**********

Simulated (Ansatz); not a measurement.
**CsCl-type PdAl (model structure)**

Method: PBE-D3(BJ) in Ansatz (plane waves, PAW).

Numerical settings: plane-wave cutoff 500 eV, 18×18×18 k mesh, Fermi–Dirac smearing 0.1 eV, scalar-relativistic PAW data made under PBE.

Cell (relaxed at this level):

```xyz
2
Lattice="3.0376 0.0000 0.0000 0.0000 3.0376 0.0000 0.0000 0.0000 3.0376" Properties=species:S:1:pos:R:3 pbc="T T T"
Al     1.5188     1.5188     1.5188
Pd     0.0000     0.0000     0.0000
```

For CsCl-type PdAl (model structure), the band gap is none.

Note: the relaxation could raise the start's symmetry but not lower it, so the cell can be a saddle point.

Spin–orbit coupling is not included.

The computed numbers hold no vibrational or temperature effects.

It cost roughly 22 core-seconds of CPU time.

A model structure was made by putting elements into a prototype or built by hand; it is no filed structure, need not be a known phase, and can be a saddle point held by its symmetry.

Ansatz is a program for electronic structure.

**********

● Work request:
Copy out only the lines running from the beginning of the data to the line with "A model structure", both ends included.

● Solution:
Simulated (Ansatz); not a measurement.
**CsCl-type PdAl (model structure)**

Method: PBE-D3(BJ) in Ansatz (plane waves, PAW).

Numerical settings: plane-wave cutoff 500 eV, 18×18×18 k mesh, Fermi–Dirac smearing 0.1 eV, scalar-relativistic PAW data made under PBE.

Cell (relaxed at this level):

```xyz
2
Lattice="3.0376 0.0000 0.0000 0.0000 3.0376 0.0000 0.0000 0.0000 3.0376" Properties=species:S:1:pos:R:3 pbc="T T T"
Al     1.5188     1.5188     1.5188
Pd     0.0000     0.0000     0.0000
```

For CsCl-type PdAl (model structure), the band gap is none.

Note: the relaxation could raise the start's symmetry but not lower it, so the cell can be a saddle point.

Spin–orbit coupling is not included.

The computed numbers hold no vibrational or temperature effects.

It cost roughly 22 core-seconds of CPU time.

A model structure was made by putting elements into a prototype or built by hand; it is no filed structure, need not be a known phase, and can be a saddle point held by its symmetry.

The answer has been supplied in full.